* ACTIVITY *
Please reproduce exactly the lines from the start of the records through the one containing "This is the", and nothing more.

* GIVEN INFORMATION *
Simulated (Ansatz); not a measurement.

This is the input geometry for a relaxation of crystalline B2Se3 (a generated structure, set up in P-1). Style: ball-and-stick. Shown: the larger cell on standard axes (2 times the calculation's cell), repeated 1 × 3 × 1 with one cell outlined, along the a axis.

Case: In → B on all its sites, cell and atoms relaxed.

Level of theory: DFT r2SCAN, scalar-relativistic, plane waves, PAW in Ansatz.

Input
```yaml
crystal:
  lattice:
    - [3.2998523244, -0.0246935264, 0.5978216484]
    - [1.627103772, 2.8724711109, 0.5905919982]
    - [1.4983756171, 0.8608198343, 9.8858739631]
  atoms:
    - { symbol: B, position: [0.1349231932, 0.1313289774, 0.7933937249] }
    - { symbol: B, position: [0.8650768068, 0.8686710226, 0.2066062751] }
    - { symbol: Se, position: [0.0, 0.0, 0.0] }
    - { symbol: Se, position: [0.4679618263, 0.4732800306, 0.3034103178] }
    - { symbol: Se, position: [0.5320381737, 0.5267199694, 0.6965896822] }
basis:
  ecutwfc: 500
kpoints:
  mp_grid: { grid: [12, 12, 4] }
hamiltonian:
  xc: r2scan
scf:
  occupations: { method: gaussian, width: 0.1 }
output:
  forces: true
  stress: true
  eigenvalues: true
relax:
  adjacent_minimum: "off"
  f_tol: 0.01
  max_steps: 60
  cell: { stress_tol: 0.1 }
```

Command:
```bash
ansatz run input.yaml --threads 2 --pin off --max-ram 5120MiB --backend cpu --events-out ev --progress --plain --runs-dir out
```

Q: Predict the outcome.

* RESULT *
Simulated (Ansatz); not a measurement.

This is the input geometry for a relaxation of crystalline B2Se3 (a generated structure, set up in P-1). Style: ball-and-stick. Shown: the larger cell on standard axes (2 times the calculation's cell), repeated 1 × 3 × 1 with one cell outlined, along the a axis.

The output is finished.